### [Information shown]
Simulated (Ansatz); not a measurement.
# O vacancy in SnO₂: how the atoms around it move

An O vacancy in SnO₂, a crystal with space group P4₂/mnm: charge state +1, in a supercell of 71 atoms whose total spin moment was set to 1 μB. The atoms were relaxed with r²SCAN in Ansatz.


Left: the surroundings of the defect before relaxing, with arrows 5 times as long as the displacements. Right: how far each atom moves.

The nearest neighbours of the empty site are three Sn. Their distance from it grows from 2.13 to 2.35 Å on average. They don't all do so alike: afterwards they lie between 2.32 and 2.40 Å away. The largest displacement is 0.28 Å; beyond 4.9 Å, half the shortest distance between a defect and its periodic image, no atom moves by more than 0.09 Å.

### [Activity]
Write out each line exactly, as it is shown above.

### [Task result]
Simulated (Ansatz); not a measurement.
# O vacancy in SnO₂: how the atoms around it move

An O vacancy in SnO₂, a crystal with space group P4₂/mnm: charge state +1, in a supercell of 71 atoms whose total spin moment was set to 1 μB. The atoms were relaxed with r²SCAN in Ansatz.


Left: the surroundings of the defect before relaxing, with arrows 5 times as long as the displacements. Right: how far each atom moves.

The nearest neighbours of the empty site are three Sn. Their distance from it grows from 2.13 to 2.35 Å on average. They don't all do so alike: afterwards they lie between 2.32 and 2.40 Å away. The largest displacement is 0.28 Å; beyond 4.9 Å, half the shortest distance between a defect and its periodic image, no atom moves by more than 0.09 Å.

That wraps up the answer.